> **Data to examine**
************

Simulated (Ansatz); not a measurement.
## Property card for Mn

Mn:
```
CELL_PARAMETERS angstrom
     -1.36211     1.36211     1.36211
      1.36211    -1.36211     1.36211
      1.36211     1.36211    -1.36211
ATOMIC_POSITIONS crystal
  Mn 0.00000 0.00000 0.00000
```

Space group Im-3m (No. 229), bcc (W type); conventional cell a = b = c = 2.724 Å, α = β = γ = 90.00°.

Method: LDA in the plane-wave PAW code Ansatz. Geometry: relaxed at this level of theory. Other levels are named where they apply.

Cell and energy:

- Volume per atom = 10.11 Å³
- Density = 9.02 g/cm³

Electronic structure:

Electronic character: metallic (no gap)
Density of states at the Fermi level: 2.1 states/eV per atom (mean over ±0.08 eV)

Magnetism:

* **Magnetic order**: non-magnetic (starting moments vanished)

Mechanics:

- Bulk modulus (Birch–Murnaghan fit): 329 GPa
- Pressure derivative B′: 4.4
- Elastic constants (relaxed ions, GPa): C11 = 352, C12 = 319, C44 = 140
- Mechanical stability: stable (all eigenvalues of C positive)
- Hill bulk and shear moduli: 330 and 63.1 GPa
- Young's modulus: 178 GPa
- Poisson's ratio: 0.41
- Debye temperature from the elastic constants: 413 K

************

> **Work order**
Every line from the start of the material above through the line that contains "- Mechanical stability: stable" must be written out exactly, with both ends included.

> **Exercise answer**
Simulated (Ansatz); not a measurement.
## Property card for Mn

Mn:
```
CELL_PARAMETERS angstrom
     -1.36211     1.36211     1.36211
      1.36211    -1.36211     1.36211
      1.36211     1.36211    -1.36211
ATOMIC_POSITIONS crystal
  Mn 0.00000 0.00000 0.00000
```

Space group Im-3m (No. 229), bcc (W type); conventional cell a = b = c = 2.724 Å, α = β = γ = 90.00°.

Method: LDA in the plane-wave PAW code Ansatz. Geometry: relaxed at this level of theory. Other levels are named where they apply.

Cell and energy:

- Volume per atom = 10.11 Å³
- Density = 9.02 g/cm³

Electronic structure:

Electronic character: metallic (no gap)
Density of states at the Fermi level: 2.1 states/eV per atom (mean over ±0.08 eV)

Magnetism:

* **Magnetic order**: non-magnetic (starting moments vanished)

Mechanics:

- Bulk modulus (Birch–Murnaghan fit): 329 GPa
- Pressure derivative B′: 4.4
- Elastic constants (relaxed ions, GPa): C11 = 352, C12 = 319, C44 = 140
- Mechanical stability: stable (all eigenvalues of C positive)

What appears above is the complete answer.